> _Dataset_
-- Opening Marker --

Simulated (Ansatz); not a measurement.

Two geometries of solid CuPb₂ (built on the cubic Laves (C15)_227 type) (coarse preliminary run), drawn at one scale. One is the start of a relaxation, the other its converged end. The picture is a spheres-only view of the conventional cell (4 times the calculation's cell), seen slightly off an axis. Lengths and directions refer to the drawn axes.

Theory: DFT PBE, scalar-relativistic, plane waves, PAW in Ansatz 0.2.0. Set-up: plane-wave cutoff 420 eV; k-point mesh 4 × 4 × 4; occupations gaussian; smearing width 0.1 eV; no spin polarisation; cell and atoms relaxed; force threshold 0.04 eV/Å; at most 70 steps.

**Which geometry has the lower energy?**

-- Closing Marker --

> _Work item_
Give the records above again, word for word.

> _Exercise output_
Simulated (Ansatz); not a measurement.

Two geometries of solid CuPb₂ (built on the cubic Laves (C15)_227 type) (coarse preliminary run), drawn at one scale. One is the start of a relaxation, the other its converged end. The picture is a spheres-only view of the conventional cell (4 times the calculation's cell), seen slightly off an axis. Lengths and directions refer to the drawn axes.

Theory: DFT PBE, scalar-relativistic, plane waves, PAW in Ansatz 0.2.0. Set-up: plane-wave cutoff 420 eV; k-point mesh 4 × 4 × 4; occupations gaussian; smearing width 0.1 eV; no spin polarisation; cell and atoms relaxed; force threshold 0.04 eV/Å; at most 70 steps.

**Which geometry has the lower energy?**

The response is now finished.